LISTED ENTRIES:
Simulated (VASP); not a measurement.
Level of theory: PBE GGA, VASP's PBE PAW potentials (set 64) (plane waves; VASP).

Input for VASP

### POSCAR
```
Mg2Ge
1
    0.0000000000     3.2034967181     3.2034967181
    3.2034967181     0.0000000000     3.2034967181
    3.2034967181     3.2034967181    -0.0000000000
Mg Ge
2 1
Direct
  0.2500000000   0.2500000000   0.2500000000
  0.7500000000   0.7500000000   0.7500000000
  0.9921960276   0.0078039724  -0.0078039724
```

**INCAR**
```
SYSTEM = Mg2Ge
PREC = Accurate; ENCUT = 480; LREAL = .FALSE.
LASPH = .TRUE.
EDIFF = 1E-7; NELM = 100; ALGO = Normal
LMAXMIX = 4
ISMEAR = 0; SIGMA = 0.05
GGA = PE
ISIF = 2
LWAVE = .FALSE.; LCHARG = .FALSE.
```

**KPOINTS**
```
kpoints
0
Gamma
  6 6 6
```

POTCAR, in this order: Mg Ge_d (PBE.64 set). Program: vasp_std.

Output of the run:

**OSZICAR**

ASSIGNED TASK:
Repeat the material word for word from its opening line up to and including the line containing "Output of the".

EXERCISE ANSWER:
Simulated (VASP); not a measurement.
Level of theory: PBE GGA, VASP's PBE PAW potentials (set 64) (plane waves; VASP).

Input for VASP

### POSCAR
```
Mg2Ge
1
    0.0000000000     3.2034967181     3.2034967181
    3.2034967181     0.0000000000     3.2034967181
    3.2034967181     3.2034967181    -0.0000000000
Mg Ge
2 1
Direct
  0.2500000000   0.2500000000   0.2500000000
  0.7500000000   0.7500000000   0.7500000000
  0.9921960276   0.0078039724  -0.0078039724
```

**INCAR**
```
SYSTEM = Mg2Ge
PREC = Accurate; ENCUT = 480; LREAL = .FALSE.
LASPH = .TRUE.
EDIFF = 1E-7; NELM = 100; ALGO = Normal
LMAXMIX = 4
ISMEAR = 0; SIGMA = 0.05
GGA = PE
ISIF = 2
LWAVE = .FALSE.; LCHARG = .FALSE.
```

**KPOINTS**
```
kpoints
0
Gamma
  6 6 6
```

POTCAR, in this order: Mg Ge_d (PBE.64 set). Program: vasp_std.

Output of the run:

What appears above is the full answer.